★ ★ ★ ★ ★
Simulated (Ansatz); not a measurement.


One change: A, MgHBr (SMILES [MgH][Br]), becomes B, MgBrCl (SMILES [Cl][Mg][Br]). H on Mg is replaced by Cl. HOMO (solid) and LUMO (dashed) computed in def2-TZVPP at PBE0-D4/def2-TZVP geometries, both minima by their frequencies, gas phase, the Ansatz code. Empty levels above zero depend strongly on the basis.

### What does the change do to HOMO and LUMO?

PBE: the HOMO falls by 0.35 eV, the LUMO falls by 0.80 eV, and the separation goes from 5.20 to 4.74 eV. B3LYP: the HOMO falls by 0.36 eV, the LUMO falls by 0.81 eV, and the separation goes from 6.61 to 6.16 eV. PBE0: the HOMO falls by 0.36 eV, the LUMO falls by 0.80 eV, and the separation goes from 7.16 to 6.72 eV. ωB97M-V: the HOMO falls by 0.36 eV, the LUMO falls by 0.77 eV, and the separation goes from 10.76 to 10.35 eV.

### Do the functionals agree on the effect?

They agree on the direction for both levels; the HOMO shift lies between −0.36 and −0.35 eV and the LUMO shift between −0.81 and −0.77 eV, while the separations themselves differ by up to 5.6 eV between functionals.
★ ★ ★ ★ ★

● Work task: Reply with the complete data above, every character as it stands.

● Exercise solution:
Simulated (Ansatz); not a measurement.


One change: A, MgHBr (SMILES [MgH][Br]), becomes B, MgBrCl (SMILES [Cl][Mg][Br]). H on Mg is replaced by Cl. HOMO (solid) and LUMO (dashed) computed in def2-TZVPP at PBE0-D4/def2-TZVP geometries, both minima by their frequencies, gas phase, the Ansatz code. Empty levels above zero depend strongly on the basis.

### What does the change do to HOMO and LUMO?

PBE: the HOMO falls by 0.35 eV, the LUMO falls by 0.80 eV, and the separation goes from 5.20 to 4.74 eV. B3LYP: the HOMO falls by 0.36 eV, the LUMO falls by 0.81 eV, and the separation goes from 6.61 to 6.16 eV. PBE0: the HOMO falls by 0.36 eV, the LUMO falls by 0.80 eV, and the separation goes from 7.16 to 6.72 eV. ωB97M-V: the HOMO falls by 0.36 eV, the LUMO falls by 0.77 eV, and the separation goes from 10.76 to 10.35 eV.

### Do the functionals agree on the effect?

They agree on the direction for both levels; the HOMO shift lies between −0.36 and −0.35 eV and the LUMO shift between −0.81 and −0.77 eV, while the separations themselves differ by up to 5.6 eV between functionals.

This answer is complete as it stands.